── Provided data ──

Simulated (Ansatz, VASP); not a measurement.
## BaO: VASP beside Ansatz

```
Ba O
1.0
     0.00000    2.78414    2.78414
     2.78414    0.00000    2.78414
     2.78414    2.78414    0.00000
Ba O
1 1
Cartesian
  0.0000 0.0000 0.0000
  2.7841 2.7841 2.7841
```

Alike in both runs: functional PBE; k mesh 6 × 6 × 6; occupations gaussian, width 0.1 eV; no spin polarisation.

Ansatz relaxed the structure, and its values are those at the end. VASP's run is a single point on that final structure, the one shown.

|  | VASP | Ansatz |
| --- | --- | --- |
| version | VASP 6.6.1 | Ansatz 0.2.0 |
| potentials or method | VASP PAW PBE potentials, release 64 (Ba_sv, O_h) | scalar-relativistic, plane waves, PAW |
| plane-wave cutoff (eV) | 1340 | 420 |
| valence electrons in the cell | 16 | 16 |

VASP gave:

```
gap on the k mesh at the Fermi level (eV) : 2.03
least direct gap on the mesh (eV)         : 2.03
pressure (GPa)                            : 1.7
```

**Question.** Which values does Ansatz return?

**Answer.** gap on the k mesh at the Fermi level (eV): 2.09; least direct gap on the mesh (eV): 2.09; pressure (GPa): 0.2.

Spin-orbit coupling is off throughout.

───

» Assigned task:
Copy the entries above exactly, but only from the line holding "does Ansatz return?" through the line holding "pressure (GPa): 0.2.", both included.

» Reply:
**Question.** Which values does Ansatz return?

**Answer.** gap on the k mesh at the Fermi level (eV): 2.09; least direct gap on the mesh (eV): 2.09; pressure (GPa): 0.2.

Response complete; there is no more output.